———
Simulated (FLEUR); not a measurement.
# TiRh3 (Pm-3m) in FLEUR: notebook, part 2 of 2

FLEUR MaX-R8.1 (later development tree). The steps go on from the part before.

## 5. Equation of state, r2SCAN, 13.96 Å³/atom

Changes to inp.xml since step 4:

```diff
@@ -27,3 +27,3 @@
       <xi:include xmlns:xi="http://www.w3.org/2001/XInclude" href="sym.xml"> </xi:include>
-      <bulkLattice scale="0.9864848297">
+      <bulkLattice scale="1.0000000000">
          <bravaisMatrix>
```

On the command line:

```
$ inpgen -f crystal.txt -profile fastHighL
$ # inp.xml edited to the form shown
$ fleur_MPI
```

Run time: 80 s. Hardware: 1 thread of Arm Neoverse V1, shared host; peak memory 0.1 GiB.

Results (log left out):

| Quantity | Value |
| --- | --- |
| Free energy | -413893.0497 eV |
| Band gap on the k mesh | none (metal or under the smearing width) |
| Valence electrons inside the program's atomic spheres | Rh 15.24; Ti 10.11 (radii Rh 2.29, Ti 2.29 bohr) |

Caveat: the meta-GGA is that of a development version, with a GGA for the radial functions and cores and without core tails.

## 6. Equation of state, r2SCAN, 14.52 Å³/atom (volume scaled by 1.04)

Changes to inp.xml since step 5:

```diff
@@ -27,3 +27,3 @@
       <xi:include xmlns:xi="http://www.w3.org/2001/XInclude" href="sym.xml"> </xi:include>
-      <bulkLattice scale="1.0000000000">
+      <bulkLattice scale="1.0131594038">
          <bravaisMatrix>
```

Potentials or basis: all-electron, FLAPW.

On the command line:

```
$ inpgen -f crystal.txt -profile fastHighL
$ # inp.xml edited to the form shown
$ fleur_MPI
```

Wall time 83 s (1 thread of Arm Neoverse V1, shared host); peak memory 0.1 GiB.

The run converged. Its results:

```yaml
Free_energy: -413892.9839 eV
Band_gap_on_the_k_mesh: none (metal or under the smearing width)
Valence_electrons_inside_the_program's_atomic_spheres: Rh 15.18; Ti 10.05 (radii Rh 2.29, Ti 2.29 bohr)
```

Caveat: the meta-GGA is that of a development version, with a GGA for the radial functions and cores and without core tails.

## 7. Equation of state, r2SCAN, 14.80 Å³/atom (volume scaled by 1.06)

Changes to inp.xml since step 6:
———

**BRIEF**
Copy, please, every line from the start of the entries down to the line that holds "smearing width) |", with both of those lines included and no others.

**EXERCISE RESPONSE**
Simulated (FLEUR); not a measurement.
# TiRh3 (Pm-3m) in FLEUR: notebook, part 2 of 2

FLEUR MaX-R8.1 (later development tree). The steps go on from the part before.

## 5. Equation of state, r2SCAN, 13.96 Å³/atom

Changes to inp.xml since step 4:

```diff
@@ -27,3 +27,3 @@
       <xi:include xmlns:xi="http://www.w3.org/2001/XInclude" href="sym.xml"> </xi:include>
-      <bulkLattice scale="0.9864848297">
+      <bulkLattice scale="1.0000000000">
          <bravaisMatrix>
```

On the command line:

```
$ inpgen -f crystal.txt -profile fastHighL
$ # inp.xml edited to the form shown
$ fleur_MPI
```

Run time: 80 s. Hardware: 1 thread of Arm Neoverse V1, shared host; peak memory 0.1 GiB.

Results (log left out):

| Quantity | Value |
| --- | --- |
| Free energy | -413893.0497 eV |
| Band gap on the k mesh | none (metal or under the smearing width) |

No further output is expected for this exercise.